* Data section *
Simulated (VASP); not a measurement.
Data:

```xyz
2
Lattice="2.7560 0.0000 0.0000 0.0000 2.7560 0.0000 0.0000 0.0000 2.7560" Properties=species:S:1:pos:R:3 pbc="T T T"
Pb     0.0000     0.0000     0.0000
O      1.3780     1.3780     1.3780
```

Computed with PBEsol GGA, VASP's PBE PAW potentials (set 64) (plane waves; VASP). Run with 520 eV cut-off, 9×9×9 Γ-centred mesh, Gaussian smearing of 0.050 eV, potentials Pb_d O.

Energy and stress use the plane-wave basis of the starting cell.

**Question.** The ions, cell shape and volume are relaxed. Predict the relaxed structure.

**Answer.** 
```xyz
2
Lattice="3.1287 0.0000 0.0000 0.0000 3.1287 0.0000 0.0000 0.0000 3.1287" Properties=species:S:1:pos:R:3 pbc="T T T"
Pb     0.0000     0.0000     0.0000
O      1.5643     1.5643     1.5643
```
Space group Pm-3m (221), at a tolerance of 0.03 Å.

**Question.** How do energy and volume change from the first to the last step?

* Activity *
In the listing above, find the line with "Energy and stress" and the line with "Space group Pm-3m"; set down exactly those two lines and every line between them, nothing more.

* Problem solution *
Energy and stress use the plane-wave basis of the starting cell.

**Question.** The ions, cell shape and volume are relaxed. Predict the relaxed structure.

**Answer.** 
```xyz
2
Lattice="3.1287 0.0000 0.0000 0.0000 3.1287 0.0000 0.0000 0.0000 3.1287" Properties=species:S:1:pos:R:3 pbc="T T T"
Pb     0.0000     0.0000     0.0000
O      1.5643     1.5643     1.5643
```
Space group Pm-3m (221), at a tolerance of 0.03 Å.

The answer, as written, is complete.